------------------------------------------------------------------------

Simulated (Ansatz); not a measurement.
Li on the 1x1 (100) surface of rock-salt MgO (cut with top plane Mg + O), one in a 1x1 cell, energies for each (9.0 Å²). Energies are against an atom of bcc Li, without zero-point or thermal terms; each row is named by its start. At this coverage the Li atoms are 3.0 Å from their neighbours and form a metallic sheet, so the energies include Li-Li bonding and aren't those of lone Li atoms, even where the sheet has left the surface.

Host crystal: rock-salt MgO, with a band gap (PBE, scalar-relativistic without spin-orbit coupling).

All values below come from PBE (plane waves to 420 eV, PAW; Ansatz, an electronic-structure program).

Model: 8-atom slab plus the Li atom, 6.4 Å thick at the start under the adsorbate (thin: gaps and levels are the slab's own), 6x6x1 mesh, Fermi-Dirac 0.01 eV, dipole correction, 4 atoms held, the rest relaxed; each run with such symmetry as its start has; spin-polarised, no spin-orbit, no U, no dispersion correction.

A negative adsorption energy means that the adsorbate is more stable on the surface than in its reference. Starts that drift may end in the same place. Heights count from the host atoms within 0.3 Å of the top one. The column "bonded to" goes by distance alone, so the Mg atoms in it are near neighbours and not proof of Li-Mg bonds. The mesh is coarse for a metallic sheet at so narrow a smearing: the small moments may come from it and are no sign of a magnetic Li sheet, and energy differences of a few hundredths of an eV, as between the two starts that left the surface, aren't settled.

------------------------------------------------------------------------

### Action item
Your answer should be the lines of the listing above between the line holding "Host crystal: rock-salt" and the line holding "Model: 8-atom slab", inclusive, restated word for word and alone.

### Answer space
Host crystal: rock-salt MgO, with a band gap (PBE, scalar-relativistic without spin-orbit coupling).

All values below come from PBE (plane waves to 420 eV, PAW; Ansatz, an electronic-structure program).

Model: 8-atom slab plus the Li atom, 6.4 Å thick at the start under the adsorbate (thin: gaps and levels are the slab's own), 6x6x1 mesh, Fermi-Dirac 0.01 eV, dipole correction, 4 atoms held, the rest relaxed; each run with such symmetry as its start has; spin-polarised, no spin-orbit, no U, no dispersion correction.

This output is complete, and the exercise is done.